■ Input data
-- Opening Marker --

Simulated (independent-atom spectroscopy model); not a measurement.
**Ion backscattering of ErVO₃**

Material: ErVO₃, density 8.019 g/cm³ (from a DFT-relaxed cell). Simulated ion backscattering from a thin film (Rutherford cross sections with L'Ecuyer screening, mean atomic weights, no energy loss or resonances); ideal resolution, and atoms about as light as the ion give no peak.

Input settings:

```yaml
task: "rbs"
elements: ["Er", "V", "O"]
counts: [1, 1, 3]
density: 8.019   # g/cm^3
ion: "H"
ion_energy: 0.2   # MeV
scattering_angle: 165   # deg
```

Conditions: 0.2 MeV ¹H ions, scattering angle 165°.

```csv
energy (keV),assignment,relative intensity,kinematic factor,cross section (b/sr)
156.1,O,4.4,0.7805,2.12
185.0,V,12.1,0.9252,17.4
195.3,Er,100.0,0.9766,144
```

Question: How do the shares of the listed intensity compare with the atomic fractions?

-- Closing Marker --

■ Action item
Repeat each record above precisely as written.

■ Exercise output
Simulated (independent-atom spectroscopy model); not a measurement.
**Ion backscattering of ErVO₃**

Material: ErVO₃, density 8.019 g/cm³ (from a DFT-relaxed cell). Simulated ion backscattering from a thin film (Rutherford cross sections with L'Ecuyer screening, mean atomic weights, no energy loss or resonances); ideal resolution, and atoms about as light as the ion give no peak.

Input settings:

```yaml
task: "rbs"
elements: ["Er", "V", "O"]
counts: [1, 1, 3]
density: 8.019   # g/cm^3
ion: "H"
ion_energy: 0.2   # MeV
scattering_angle: 165   # deg
```

Conditions: 0.2 MeV ¹H ions, scattering angle 165°.

```csv
energy (keV),assignment,relative intensity,kinematic factor,cross section (b/sr)
156.1,O,4.4,0.7805,2.12
185.0,V,12.1,0.9252,17.4
195.3,Er,100.0,0.9766,144
```

Question: How do the shares of the listed intensity compare with the atomic fractions?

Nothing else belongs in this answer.